*** Recorded data Section Begins ***

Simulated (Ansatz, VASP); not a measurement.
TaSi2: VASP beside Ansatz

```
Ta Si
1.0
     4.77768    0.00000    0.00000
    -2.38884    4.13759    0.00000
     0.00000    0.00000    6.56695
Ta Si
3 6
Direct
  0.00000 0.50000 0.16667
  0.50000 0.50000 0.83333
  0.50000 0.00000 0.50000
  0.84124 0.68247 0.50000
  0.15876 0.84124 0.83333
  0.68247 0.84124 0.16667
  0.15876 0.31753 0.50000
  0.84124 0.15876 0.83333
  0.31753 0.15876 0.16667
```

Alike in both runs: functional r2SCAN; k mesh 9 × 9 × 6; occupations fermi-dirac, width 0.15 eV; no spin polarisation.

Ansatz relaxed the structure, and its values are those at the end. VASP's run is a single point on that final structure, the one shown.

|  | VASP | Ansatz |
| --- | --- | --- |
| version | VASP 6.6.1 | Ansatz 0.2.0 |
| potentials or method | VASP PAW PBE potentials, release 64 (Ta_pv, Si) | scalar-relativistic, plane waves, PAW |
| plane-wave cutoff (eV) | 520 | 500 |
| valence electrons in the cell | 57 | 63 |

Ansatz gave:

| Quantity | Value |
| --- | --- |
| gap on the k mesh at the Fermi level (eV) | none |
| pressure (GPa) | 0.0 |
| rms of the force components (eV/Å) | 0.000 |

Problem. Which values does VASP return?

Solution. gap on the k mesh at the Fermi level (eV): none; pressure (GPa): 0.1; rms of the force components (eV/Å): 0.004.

*** Recorded data Section Ends ***

▶ **Work task**
All of the material is to be retyped verbatim.

▶ **Result**
Simulated (Ansatz, VASP); not a measurement.
TaSi2: VASP beside Ansatz

```
Ta Si
1.0
     4.77768    0.00000    0.00000
    -2.38884    4.13759    0.00000
     0.00000    0.00000    6.56695
Ta Si
3 6
Direct
  0.00000 0.50000 0.16667
  0.50000 0.50000 0.83333
  0.50000 0.00000 0.50000
  0.84124 0.68247 0.50000
  0.15876 0.84124 0.83333
  0.68247 0.84124 0.16667
  0.15876 0.31753 0.50000
  0.84124 0.15876 0.83333
  0.31753 0.15876 0.16667
```

Alike in both runs: functional r2SCAN; k mesh 9 × 9 × 6; occupations fermi-dirac, width 0.15 eV; no spin polarisation.

Ansatz relaxed the structure, and its values are those at the end. VASP's run is a single point on that final structure, the one shown.

|  | VASP | Ansatz |
| --- | --- | --- |
| version | VASP 6.6.1 | Ansatz 0.2.0 |
| potentials or method | VASP PAW PBE potentials, release 64 (Ta_pv, Si) | scalar-relativistic, plane waves, PAW |
| plane-wave cutoff (eV) | 520 | 500 |
| valence electrons in the cell | 57 | 63 |

Ansatz gave:

| Quantity | Value |
| --- | --- |
| gap on the k mesh at the Fermi level (eV) | none |
| pressure (GPa) | 0.0 |
| rms of the force components (eV/Å) | 0.000 |

Problem. Which values does VASP return?

Solution. gap on the k mesh at the Fermi level (eV): none; pressure (GPa): 0.1; rms of the force components (eV/Å): 0.004.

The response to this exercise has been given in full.